-- Information provided follows --

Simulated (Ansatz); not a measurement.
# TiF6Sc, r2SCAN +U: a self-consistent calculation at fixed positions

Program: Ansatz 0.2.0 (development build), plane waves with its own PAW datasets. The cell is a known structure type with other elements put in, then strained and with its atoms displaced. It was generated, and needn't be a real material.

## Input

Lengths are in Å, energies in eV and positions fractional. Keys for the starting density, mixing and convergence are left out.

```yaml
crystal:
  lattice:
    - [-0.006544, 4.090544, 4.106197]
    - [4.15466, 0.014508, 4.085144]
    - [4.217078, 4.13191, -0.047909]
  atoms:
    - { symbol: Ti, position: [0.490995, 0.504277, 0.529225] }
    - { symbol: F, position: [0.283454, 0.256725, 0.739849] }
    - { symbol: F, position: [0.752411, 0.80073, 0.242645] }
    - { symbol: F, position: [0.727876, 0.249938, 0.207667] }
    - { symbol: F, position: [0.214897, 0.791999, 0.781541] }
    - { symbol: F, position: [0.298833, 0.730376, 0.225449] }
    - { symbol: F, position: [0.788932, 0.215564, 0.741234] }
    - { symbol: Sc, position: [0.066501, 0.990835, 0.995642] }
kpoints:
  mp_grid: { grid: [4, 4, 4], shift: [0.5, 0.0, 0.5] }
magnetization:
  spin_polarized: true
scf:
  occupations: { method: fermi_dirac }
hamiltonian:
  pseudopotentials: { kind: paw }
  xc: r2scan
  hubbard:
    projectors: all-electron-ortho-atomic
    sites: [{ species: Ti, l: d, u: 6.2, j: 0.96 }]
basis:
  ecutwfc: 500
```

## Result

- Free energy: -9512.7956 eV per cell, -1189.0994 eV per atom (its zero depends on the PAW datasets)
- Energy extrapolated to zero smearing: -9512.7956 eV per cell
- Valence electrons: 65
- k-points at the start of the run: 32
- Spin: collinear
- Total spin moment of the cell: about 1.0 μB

-- Information provided concluded --

The reply should consist solely of the lines above from the one that has "# TiF6Sc, r2SCAN" through the one that has "- Spin: collinear", reproduced exactly.

_Reply_.
# TiF6Sc, r2SCAN +U: a self-consistent calculation at fixed positions

Program: Ansatz 0.2.0 (development build), plane waves with its own PAW datasets. The cell is a known structure type with other elements put in, then strained and with its atoms displaced. It was generated, and needn't be a real material.

## Input

Lengths are in Å, energies in eV and positions fractional. Keys for the starting density, mixing and convergence are left out.

```yaml
crystal:
  lattice:
    - [-0.006544, 4.090544, 4.106197]
    - [4.15466, 0.014508, 4.085144]
    - [4.217078, 4.13191, -0.047909]
  atoms:
    - { symbol: Ti, position: [0.490995, 0.504277, 0.529225] }
    - { symbol: F, position: [0.283454, 0.256725, 0.739849] }
    - { symbol: F, position: [0.752411, 0.80073, 0.242645] }
    - { symbol: F, position: [0.727876, 0.249938, 0.207667] }
    - { symbol: F, position: [0.214897, 0.791999, 0.781541] }
    - { symbol: F, position: [0.298833, 0.730376, 0.225449] }
    - { symbol: F, position: [0.788932, 0.215564, 0.741234] }
    - { symbol: Sc, position: [0.066501, 0.990835, 0.995642] }
kpoints:
  mp_grid: { grid: [4, 4, 4], shift: [0.5, 0.0, 0.5] }
magnetization:
  spin_polarized: true
scf:
  occupations: { method: fermi_dirac }
hamiltonian:
  pseudopotentials: { kind: paw }
  xc: r2scan
  hubbard:
    projectors: all-electron-ortho-atomic
    sites: [{ species: Ti, l: d, u: 6.2, j: 0.96 }]
basis:
  ecutwfc: 500
```

## Result

- Free energy: -9512.7956 eV per cell, -1189.0994 eV per atom (its zero depends on the PAW datasets)
- Energy extrapolated to zero smearing: -9512.7956 eV per cell
- Valence electrons: 65
- k-points at the start of the run: 32
- Spin: collinear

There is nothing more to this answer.